◆ **WORK ITEM**: After locating the line that contains "- Energy extrapolated" in the records below, write out exactly that line and each line after it through the one that contains "- k-points at the start of the run: 16", and nothing else.

◆ **DATA TO EXAMINE**:
*-*-*
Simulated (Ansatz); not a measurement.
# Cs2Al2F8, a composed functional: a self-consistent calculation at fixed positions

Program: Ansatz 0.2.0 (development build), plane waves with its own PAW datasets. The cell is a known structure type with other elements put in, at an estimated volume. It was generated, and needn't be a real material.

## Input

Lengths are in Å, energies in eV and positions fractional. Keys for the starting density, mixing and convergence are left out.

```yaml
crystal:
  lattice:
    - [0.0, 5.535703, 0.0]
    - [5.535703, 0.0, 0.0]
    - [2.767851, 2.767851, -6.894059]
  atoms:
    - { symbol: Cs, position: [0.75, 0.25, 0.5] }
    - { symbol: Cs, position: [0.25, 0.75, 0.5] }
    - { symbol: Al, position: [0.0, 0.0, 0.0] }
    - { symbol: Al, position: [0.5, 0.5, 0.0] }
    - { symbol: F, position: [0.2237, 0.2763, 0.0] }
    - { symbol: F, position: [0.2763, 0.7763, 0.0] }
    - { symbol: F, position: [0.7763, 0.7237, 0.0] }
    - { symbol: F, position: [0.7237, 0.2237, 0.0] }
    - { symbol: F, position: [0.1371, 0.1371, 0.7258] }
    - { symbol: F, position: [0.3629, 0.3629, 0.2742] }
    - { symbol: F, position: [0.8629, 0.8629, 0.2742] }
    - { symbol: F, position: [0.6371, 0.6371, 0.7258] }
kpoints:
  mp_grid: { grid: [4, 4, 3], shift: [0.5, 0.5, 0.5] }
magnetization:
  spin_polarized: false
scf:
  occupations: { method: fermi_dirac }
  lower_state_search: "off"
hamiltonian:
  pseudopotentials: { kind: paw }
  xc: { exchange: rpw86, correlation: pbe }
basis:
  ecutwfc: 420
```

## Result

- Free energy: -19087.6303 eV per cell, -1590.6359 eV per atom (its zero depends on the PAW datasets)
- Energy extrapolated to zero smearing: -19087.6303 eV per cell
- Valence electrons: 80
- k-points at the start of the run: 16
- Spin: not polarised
*-*-*

◆ **EXERCISE OUTPUT**:
- Energy extrapolated to zero smearing: -19087.6303 eV per cell
- Valence electrons: 80
- k-points at the start of the run: 16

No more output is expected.